## Activity:
Give every line of the listing word for word, beginning at the first and including the line with "How do energy, volume" as the last.

## Raw data:
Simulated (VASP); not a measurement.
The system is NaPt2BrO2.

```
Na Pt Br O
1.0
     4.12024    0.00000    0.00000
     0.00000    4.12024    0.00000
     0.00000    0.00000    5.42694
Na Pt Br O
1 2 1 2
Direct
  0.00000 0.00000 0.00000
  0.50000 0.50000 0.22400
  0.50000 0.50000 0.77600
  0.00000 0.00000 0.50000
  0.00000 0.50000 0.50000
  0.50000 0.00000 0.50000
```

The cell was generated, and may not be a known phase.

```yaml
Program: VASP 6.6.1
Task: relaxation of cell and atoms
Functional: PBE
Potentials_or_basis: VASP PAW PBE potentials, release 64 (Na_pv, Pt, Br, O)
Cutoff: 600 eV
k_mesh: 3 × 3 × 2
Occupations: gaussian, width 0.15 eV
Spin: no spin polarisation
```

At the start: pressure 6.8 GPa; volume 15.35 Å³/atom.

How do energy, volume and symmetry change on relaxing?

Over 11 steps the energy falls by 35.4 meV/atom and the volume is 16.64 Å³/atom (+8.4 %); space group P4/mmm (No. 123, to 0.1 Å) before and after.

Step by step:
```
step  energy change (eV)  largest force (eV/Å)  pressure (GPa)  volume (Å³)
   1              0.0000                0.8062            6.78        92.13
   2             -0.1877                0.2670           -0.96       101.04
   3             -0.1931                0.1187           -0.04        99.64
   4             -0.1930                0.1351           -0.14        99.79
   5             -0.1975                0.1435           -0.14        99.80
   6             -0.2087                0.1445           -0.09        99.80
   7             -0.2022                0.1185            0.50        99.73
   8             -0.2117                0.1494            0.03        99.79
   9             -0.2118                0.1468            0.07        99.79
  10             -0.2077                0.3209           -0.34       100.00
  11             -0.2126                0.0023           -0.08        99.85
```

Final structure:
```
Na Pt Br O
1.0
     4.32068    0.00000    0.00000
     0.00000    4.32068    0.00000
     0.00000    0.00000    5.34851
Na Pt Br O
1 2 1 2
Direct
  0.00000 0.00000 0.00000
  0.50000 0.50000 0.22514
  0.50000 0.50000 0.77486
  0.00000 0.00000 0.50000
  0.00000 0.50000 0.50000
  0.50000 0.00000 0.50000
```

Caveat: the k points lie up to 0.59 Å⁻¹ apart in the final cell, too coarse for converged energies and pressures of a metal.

## Response box:
Simulated (VASP); not a measurement.
The system is NaPt2BrO2.

```
Na Pt Br O
1.0
     4.12024    0.00000    0.00000
     0.00000    4.12024    0.00000
     0.00000    0.00000    5.42694
Na Pt Br O
1 2 1 2
Direct
  0.00000 0.00000 0.00000
  0.50000 0.50000 0.22400
  0.50000 0.50000 0.77600
  0.00000 0.00000 0.50000
  0.00000 0.50000 0.50000
  0.50000 0.00000 0.50000
```

The cell was generated, and may not be a known phase.

```yaml
Program: VASP 6.6.1
Task: relaxation of cell and atoms
Functional: PBE
Potentials_or_basis: VASP PAW PBE potentials, release 64 (Na_pv, Pt, Br, O)
Cutoff: 600 eV
k_mesh: 3 × 3 × 2
Occupations: gaussian, width 0.15 eV
Spin: no spin polarisation
```

At the start: pressure 6.8 GPa; volume 15.35 Å³/atom.

How do energy, volume and symmetry change on relaxing?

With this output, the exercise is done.